* **DATA FOR REVIEW**:
------------------------

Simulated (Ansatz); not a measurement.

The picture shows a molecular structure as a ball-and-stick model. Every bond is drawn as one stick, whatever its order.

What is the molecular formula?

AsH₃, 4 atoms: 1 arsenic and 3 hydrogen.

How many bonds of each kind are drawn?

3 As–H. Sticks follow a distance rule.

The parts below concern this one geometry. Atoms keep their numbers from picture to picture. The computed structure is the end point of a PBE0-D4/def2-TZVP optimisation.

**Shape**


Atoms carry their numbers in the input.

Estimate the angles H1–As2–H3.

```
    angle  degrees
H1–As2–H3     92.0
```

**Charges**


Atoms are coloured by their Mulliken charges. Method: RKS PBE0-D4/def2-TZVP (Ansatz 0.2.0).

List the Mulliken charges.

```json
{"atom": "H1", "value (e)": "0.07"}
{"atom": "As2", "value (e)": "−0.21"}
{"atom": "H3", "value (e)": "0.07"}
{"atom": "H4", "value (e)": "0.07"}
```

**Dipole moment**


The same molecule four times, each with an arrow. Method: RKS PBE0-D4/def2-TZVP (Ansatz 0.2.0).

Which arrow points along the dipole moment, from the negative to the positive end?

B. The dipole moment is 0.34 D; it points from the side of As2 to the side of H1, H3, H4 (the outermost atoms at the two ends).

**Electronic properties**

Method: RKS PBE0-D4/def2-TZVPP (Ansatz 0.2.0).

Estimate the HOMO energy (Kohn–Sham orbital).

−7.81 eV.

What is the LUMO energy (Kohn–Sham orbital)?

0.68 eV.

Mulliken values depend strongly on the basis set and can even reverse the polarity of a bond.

------------------------

* **EXERCISE**:
Would you copy, unchanged, the stretch of the records above that begins at the line containing "Atoms carry their numbers in the input." and ends at the line containing "Which arrow points", and only that?

* **PROBLEM SOLUTION**:
Atoms carry their numbers in the input.

Estimate the angles H1–As2–H3.

```
    angle  degrees
H1–As2–H3     92.0
```

**Charges**


Atoms are coloured by their Mulliken charges. Method: RKS PBE0-D4/def2-TZVP (Ansatz 0.2.0).

List the Mulliken charges.

```json
{"atom": "H1", "value (e)": "0.07"}
{"atom": "As2", "value (e)": "−0.21"}
{"atom": "H3", "value (e)": "0.07"}
{"atom": "H4", "value (e)": "0.07"}
```

**Dipole moment**


The same molecule four times, each with an arrow. Method: RKS PBE0-D4/def2-TZVP (Ansatz 0.2.0).

Which arrow points along the dipole moment, from the negative to the positive end?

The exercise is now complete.